DATA SHOWN:
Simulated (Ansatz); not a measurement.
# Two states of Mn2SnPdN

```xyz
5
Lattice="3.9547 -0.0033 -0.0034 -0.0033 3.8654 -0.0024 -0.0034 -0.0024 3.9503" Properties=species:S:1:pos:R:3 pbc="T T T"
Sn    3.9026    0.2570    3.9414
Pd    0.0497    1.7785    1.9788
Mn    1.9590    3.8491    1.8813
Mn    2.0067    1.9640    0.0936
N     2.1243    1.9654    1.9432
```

WORK ORDER:
Write the records again exactly as they stand.

RESPONSE:
Simulated (Ansatz); not a measurement.
# Two states of Mn2SnPdN

```xyz
5
Lattice="3.9547 -0.0033 -0.0034 -0.0033 3.8654 -0.0024 -0.0034 -0.0024 3.9503" Properties=species:S:1:pos:R:3 pbc="T T T"
Sn    3.9026    0.2570    3.9414
Pd    0.0497    1.7785    1.9788
Mn    1.9590    3.8491    1.8813
Mn    2.0067    1.9640    0.0936
N     2.1243    1.9654    1.9432
```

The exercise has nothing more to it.